· · ·

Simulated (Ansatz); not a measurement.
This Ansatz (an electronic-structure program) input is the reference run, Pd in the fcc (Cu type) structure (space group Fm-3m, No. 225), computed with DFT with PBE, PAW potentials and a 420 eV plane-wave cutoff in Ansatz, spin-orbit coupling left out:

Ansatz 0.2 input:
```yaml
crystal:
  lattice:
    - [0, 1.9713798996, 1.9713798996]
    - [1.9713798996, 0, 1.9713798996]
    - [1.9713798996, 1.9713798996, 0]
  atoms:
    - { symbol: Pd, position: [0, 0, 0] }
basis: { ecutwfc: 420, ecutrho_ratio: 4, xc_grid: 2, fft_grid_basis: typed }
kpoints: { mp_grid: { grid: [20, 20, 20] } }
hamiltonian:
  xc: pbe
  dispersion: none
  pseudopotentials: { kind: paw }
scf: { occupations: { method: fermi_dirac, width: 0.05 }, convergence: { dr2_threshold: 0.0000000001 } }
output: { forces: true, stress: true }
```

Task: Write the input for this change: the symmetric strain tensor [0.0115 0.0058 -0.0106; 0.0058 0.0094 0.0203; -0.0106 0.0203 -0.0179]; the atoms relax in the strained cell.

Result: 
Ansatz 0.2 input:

· · ·

■ **Work request**
Each line from the start of the listing through the line with "This Ansatz (an" is to be restated verbatim, both ends included.

■ **Task output**
Simulated (Ansatz); not a measurement.
This Ansatz (an electronic-structure program) input is the reference run, Pd in the fcc (Cu type) structure (space group Fm-3m, No. 225), computed with DFT with PBE, PAW potentials and a 420 eV plane-wave cutoff in Ansatz, spin-orbit coupling left out:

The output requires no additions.